▶ [WORK REQUEST]: Please restate, exactly as written, the lines running from the beginning of the material through the line that has "9.53 | +16.2 |" in it.

─── DATASET RECORDS
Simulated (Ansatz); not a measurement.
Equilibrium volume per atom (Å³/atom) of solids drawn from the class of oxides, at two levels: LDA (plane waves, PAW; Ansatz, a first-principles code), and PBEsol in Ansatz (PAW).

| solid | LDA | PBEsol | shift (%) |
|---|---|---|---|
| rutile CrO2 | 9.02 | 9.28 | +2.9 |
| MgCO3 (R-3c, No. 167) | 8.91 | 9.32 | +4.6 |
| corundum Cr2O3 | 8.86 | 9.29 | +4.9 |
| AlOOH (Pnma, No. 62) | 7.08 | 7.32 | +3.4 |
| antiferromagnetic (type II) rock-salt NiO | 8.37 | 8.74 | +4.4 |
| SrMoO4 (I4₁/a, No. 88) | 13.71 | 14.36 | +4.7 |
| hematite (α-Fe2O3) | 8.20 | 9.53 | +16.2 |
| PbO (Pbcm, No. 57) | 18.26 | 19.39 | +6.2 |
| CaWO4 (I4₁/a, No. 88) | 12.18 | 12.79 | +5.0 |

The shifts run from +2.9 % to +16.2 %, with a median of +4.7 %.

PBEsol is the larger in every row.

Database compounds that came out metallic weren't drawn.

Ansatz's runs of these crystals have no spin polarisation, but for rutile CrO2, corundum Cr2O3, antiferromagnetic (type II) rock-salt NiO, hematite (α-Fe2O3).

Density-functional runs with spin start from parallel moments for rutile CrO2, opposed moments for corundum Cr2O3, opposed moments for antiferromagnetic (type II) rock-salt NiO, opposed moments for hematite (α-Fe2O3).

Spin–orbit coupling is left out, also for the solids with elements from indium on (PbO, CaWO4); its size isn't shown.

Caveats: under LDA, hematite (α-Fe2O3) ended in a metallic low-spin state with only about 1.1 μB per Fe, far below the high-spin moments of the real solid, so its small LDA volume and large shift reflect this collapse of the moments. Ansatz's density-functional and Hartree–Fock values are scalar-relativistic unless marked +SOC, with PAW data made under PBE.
──────

▶ [PROBLEM SOLUTION]:
Simulated (Ansatz); not a measurement.
Equilibrium volume per atom (Å³/atom) of solids drawn from the class of oxides, at two levels: LDA (plane waves, PAW; Ansatz, a first-principles code), and PBEsol in Ansatz (PAW).

| solid | LDA | PBEsol | shift (%) |
|---|---|---|---|
| rutile CrO2 | 9.02 | 9.28 | +2.9 |
| MgCO3 (R-3c, No. 167) | 8.91 | 9.32 | +4.6 |
| corundum Cr2O3 | 8.86 | 9.29 | +4.9 |
| AlOOH (Pnma, No. 62) | 7.08 | 7.32 | +3.4 |
| antiferromagnetic (type II) rock-salt NiO | 8.37 | 8.74 | +4.4 |
| SrMoO4 (I4₁/a, No. 88) | 13.71 | 14.36 | +4.7 |
| hematite (α-Fe2O3) | 8.20 | 9.53 | +16.2 |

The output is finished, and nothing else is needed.